▶ **DATA SHOWN**
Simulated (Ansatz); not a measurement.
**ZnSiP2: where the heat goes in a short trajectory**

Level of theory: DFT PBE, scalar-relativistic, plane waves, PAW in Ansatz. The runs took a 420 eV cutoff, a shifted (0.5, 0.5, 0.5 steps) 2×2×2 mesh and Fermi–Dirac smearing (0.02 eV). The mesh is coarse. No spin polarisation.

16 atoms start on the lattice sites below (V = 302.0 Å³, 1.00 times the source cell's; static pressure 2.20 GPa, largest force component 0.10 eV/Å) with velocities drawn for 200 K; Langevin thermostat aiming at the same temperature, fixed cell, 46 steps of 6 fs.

▶ **WORK REQUEST**
The entries above hold the needed span. Transcribe exactly the lines from the one with "a short trajectory**" to the one with "Level of theory: DFT", both included.

▶ **YOUR RESPONSE**
**ZnSiP2: where the heat goes in a short trajectory**

Level of theory: DFT PBE, scalar-relativistic, plane waves, PAW in Ansatz. The runs took a 420 eV cutoff, a shifted (0.5, 0.5, 0.5 steps) 2×2×2 mesh and Fermi–Dirac smearing (0.02 eV). The mesh is coarse. No spin polarisation.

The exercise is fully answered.